§ Work request
Could you copy every record below exactly as it is written?

§ Data for review
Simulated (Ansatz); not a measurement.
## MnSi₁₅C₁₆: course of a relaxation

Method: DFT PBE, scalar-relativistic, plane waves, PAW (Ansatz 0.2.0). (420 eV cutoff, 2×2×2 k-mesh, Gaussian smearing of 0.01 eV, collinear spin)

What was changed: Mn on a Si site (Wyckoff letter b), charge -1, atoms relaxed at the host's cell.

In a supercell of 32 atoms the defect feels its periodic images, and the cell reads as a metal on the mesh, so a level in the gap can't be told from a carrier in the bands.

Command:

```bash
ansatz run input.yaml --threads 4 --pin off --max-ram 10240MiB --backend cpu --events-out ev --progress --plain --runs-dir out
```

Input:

§ Exercise response
Simulated (Ansatz); not a measurement.
## MnSi₁₅C₁₆: course of a relaxation

Method: DFT PBE, scalar-relativistic, plane waves, PAW (Ansatz 0.2.0). (420 eV cutoff, 2×2×2 k-mesh, Gaussian smearing of 0.01 eV, collinear spin)

What was changed: Mn on a Si site (Wyckoff letter b), charge -1, atoms relaxed at the host's cell.

In a supercell of 32 atoms the defect feels its periodic images, and the cell reads as a metal on the mesh, so a level in the gap can't be told from a carrier in the bands.

Command:

```bash
ansatz run input.yaml --threads 4 --pin off --max-ram 10240MiB --backend cpu --events-out ev --progress --plain --runs-dir out
```

Input:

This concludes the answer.